ACTIVITY: Set down, please, exactly the lines below that run from the line with "Computed cases, in" to the line with "direct and indirect?", both lines included.

── INFORMATION PROVIDED ──

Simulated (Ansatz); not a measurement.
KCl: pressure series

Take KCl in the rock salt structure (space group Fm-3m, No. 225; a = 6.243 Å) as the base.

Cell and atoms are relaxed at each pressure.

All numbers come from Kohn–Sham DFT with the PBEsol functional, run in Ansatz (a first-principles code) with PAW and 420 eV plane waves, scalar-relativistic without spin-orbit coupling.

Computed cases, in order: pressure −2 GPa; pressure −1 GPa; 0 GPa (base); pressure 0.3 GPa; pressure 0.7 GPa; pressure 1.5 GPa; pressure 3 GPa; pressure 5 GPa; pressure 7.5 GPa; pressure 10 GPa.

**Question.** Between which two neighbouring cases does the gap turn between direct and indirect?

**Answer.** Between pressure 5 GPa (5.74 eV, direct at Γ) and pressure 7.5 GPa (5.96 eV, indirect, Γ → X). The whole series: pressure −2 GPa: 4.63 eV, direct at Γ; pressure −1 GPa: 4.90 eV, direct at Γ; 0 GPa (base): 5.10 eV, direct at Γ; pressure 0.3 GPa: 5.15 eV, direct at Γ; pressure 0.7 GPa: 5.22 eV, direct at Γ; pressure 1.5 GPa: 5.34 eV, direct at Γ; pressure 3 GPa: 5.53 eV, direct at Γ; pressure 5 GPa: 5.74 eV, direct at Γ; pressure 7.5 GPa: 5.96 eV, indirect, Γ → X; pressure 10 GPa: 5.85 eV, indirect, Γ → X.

───

RESULT:
Computed cases, in order: pressure −2 GPa; pressure −1 GPa; 0 GPa (base); pressure 0.3 GPa; pressure 0.7 GPa; pressure 1.5 GPa; pressure 3 GPa; pressure 5 GPa; pressure 7.5 GPa; pressure 10 GPa.

**Question.** Between which two neighbouring cases does the gap turn between direct and indirect?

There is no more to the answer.